#### Supplied material:
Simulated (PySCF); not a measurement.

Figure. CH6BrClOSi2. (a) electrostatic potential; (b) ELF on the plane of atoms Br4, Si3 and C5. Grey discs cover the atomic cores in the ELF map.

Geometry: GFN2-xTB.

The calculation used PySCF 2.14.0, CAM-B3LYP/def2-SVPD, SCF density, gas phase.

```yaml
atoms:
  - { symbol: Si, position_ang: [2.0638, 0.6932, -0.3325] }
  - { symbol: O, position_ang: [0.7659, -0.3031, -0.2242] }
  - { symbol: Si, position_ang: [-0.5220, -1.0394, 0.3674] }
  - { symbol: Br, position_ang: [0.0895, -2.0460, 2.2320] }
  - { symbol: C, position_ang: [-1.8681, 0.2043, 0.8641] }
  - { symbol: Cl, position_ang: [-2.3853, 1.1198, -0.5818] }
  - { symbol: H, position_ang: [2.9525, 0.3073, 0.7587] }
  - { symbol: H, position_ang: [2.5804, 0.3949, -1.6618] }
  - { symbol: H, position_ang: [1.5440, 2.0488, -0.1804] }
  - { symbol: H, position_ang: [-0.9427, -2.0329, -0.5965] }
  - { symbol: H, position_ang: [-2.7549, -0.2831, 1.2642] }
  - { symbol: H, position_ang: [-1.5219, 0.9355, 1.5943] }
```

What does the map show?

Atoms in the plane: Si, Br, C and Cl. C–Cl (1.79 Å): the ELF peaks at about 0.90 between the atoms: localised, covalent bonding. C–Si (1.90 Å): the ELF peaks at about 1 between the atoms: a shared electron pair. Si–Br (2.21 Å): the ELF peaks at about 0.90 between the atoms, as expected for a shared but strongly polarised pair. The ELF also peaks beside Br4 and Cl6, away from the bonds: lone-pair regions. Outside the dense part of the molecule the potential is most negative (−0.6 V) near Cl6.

#### Work instruction:
Up to and including the line with "What does the map show?", output each line of the entries above exactly, starting from the first.

#### Response box:
Simulated (PySCF); not a measurement.

Figure. CH6BrClOSi2. (a) electrostatic potential; (b) ELF on the plane of atoms Br4, Si3 and C5. Grey discs cover the atomic cores in the ELF map.

Geometry: GFN2-xTB.

The calculation used PySCF 2.14.0, CAM-B3LYP/def2-SVPD, SCF density, gas phase.

```yaml
atoms:
  - { symbol: Si, position_ang: [2.0638, 0.6932, -0.3325] }
  - { symbol: O, position_ang: [0.7659, -0.3031, -0.2242] }
  - { symbol: Si, position_ang: [-0.5220, -1.0394, 0.3674] }
  - { symbol: Br, position_ang: [0.0895, -2.0460, 2.2320] }
  - { symbol: C, position_ang: [-1.8681, 0.2043, 0.8641] }
  - { symbol: Cl, position_ang: [-2.3853, 1.1198, -0.5818] }
  - { symbol: H, position_ang: [2.9525, 0.3073, 0.7587] }
  - { symbol: H, position_ang: [2.5804, 0.3949, -1.6618] }
  - { symbol: H, position_ang: [1.5440, 2.0488, -0.1804] }
  - { symbol: H, position_ang: [-0.9427, -2.0329, -0.5965] }
  - { symbol: H, position_ang: [-2.7549, -0.2831, 1.2642] }
  - { symbol: H, position_ang: [-1.5219, 0.9355, 1.5943] }
```

What does the map show?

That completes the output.